- _WORK ORDER_:
Only the lines below between the ones containing "radius 1.50 bohr" and "## Step 2: The generation run", inclusive, are to be reproduced, each exactly as it stands.

- _RECORD EXCERPTS_:
______________________________
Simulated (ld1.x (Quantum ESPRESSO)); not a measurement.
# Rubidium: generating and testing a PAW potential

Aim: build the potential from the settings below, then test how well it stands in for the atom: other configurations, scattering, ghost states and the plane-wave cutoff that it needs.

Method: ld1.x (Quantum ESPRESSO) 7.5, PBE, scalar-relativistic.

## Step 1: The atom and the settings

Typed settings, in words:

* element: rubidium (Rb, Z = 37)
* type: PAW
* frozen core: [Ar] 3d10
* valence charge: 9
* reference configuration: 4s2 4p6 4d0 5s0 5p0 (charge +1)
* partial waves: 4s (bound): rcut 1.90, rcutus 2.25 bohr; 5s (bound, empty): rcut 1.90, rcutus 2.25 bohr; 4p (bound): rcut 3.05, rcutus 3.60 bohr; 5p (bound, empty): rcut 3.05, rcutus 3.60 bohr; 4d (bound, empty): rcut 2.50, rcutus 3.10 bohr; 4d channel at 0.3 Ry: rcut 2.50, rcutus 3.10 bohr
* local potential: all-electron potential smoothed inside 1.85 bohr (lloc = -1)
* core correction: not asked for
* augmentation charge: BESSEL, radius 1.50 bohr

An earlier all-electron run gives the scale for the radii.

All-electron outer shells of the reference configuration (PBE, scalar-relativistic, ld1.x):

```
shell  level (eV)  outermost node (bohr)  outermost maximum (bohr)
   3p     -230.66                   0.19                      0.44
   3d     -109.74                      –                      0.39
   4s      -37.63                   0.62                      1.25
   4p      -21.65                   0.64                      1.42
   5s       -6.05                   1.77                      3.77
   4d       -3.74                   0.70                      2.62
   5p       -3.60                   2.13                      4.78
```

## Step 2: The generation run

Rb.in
______________________________

- _TASK ANSWER_:
* augmentation charge: BESSEL, radius 1.50 bohr

An earlier all-electron run gives the scale for the radii.

All-electron outer shells of the reference configuration (PBE, scalar-relativistic, ld1.x):

```
shell  level (eV)  outermost node (bohr)  outermost maximum (bohr)
   3p     -230.66                   0.19                      0.44
   3d     -109.74                      –                      0.39
   4s      -37.63                   0.62                      1.25
   4p      -21.65                   0.64                      1.42
   5s       -6.05                   1.77                      3.77
   4d       -3.74                   0.70                      2.62
   5p       -3.60                   2.13                      4.78
```

## Step 2: The generation run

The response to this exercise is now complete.